*** Source data ***

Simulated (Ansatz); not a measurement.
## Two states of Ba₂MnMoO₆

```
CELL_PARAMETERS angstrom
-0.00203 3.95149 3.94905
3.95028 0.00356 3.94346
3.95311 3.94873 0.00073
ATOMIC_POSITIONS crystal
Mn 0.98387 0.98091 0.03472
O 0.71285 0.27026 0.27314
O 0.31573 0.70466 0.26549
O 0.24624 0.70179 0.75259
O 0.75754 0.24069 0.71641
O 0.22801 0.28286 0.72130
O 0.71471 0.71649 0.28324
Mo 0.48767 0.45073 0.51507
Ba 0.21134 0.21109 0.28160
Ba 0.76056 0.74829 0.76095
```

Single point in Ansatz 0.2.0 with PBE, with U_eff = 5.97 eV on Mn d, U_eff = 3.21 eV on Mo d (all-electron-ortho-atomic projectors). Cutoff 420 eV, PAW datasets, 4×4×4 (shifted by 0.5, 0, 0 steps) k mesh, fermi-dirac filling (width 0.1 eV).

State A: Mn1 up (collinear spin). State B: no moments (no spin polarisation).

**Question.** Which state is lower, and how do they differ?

***

» **Assignment**: What this exercise asks for is the data above, retyped exactly.

» **Answer section**:
Simulated (Ansatz); not a measurement.
## Two states of Ba₂MnMoO₆

```
CELL_PARAMETERS angstrom
-0.00203 3.95149 3.94905
3.95028 0.00356 3.94346
3.95311 3.94873 0.00073
ATOMIC_POSITIONS crystal
Mn 0.98387 0.98091 0.03472
O 0.71285 0.27026 0.27314
O 0.31573 0.70466 0.26549
O 0.24624 0.70179 0.75259
O 0.75754 0.24069 0.71641
O 0.22801 0.28286 0.72130
O 0.71471 0.71649 0.28324
Mo 0.48767 0.45073 0.51507
Ba 0.21134 0.21109 0.28160
Ba 0.76056 0.74829 0.76095
```

Single point in Ansatz 0.2.0 with PBE, with U_eff = 5.97 eV on Mn d, U_eff = 3.21 eV on Mo d (all-electron-ortho-atomic projectors). Cutoff 420 eV, PAW datasets, 4×4×4 (shifted by 0.5, 0, 0 steps) k mesh, fermi-dirac filling (width 0.1 eV).

State A: Mn1 up (collinear spin). State B: no moments (no spin polarisation).

**Question.** Which state is lower, and how do they differ?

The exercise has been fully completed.